● Assignment
Return all the entries below exactly as they were given.

● Data under study
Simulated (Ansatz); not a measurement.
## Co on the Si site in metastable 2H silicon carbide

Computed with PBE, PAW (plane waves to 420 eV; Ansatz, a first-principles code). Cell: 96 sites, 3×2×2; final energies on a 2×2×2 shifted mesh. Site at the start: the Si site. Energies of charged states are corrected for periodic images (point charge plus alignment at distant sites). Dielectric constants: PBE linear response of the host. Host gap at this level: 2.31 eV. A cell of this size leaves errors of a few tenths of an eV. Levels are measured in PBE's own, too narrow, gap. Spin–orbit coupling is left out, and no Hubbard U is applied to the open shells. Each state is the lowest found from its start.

● Task solution
Simulated (Ansatz); not a measurement.
## Co on the Si site in metastable 2H silicon carbide

Computed with PBE, PAW (plane waves to 420 eV; Ansatz, a first-principles code). Cell: 96 sites, 3×2×2; final energies on a 2×2×2 shifted mesh. Site at the start: the Si site. Energies of charged states are corrected for periodic images (point charge plus alignment at distant sites). Dielectric constants: PBE linear response of the host. Host gap at this level: 2.31 eV. A cell of this size leaves errors of a few tenths of an eV. Levels are measured in PBE's own, too narrow, gap. Spin–orbit coupling is left out, and no Hubbard U is applied to the open shells. Each state is the lowest found from its start.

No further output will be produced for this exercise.